**Assignment**.
Produce an exact transcript of all the records.

**Data extracts**.
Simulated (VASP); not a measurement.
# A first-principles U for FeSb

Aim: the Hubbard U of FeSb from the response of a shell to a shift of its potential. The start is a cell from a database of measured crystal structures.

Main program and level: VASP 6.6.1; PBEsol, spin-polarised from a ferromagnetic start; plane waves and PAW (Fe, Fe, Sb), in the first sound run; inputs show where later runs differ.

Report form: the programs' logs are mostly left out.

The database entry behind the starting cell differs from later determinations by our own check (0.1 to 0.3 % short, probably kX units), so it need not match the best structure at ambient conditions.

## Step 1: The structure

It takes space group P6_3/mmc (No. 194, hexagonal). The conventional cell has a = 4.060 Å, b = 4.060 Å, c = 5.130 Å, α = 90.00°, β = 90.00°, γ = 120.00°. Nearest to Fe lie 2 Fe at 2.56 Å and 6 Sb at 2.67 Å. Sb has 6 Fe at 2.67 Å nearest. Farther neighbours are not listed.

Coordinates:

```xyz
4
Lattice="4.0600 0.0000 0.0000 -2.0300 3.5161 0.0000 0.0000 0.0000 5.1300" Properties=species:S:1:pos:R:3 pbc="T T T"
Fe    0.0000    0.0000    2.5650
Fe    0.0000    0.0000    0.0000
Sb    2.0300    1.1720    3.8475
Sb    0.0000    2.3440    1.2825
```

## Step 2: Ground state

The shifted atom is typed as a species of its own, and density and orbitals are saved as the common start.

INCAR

**Your response**.
Simulated (VASP); not a measurement.
# A first-principles U for FeSb

Aim: the Hubbard U of FeSb from the response of a shell to a shift of its potential. The start is a cell from a database of measured crystal structures.

Main program and level: VASP 6.6.1; PBEsol, spin-polarised from a ferromagnetic start; plane waves and PAW (Fe, Fe, Sb), in the first sound run; inputs show where later runs differ.

Report form: the programs' logs are mostly left out.

The database entry behind the starting cell differs from later determinations by our own check (0.1 to 0.3 % short, probably kX units), so it need not match the best structure at ambient conditions.

## Step 1: The structure

It takes space group P6_3/mmc (No. 194, hexagonal). The conventional cell has a = 4.060 Å, b = 4.060 Å, c = 5.130 Å, α = 90.00°, β = 90.00°, γ = 120.00°. Nearest to Fe lie 2 Fe at 2.56 Å and 6 Sb at 2.67 Å. Sb has 6 Fe at 2.67 Å nearest. Farther neighbours are not listed.

Coordinates:

```xyz
4
Lattice="4.0600 0.0000 0.0000 -2.0300 3.5161 0.0000 0.0000 0.0000 5.1300" Properties=species:S:1:pos:R:3 pbc="T T T"
Fe    0.0000    0.0000    2.5650
Fe    0.0000    0.0000    0.0000
Sb    2.0300    1.1720    3.8475
Sb    0.0000    2.3440    1.2825
```

## Step 2: Ground state

The shifted atom is typed as a species of its own, and density and orbitals are saved as the common start.

INCAR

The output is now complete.